+---+

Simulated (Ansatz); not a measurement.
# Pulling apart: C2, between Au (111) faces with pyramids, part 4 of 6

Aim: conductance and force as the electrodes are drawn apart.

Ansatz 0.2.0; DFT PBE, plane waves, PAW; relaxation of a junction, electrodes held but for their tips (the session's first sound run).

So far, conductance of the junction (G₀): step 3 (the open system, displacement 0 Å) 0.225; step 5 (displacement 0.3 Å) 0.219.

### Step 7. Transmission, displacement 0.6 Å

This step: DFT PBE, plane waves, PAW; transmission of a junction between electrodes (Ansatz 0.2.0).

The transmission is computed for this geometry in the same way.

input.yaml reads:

+---+

Assignment => Find where the line with "So far, conductance" sits in the material above, then copy exactly from it through the line with "This step: DFT". Add no other line.

Response box =>
So far, conductance of the junction (G₀): step 3 (the open system, displacement 0 Å) 0.225; step 5 (displacement 0.3 Å) 0.219.

### Step 7. Transmission, displacement 0.6 Å

This step: DFT PBE, plane waves, PAW; transmission of a junction between electrodes (Ansatz 0.2.0).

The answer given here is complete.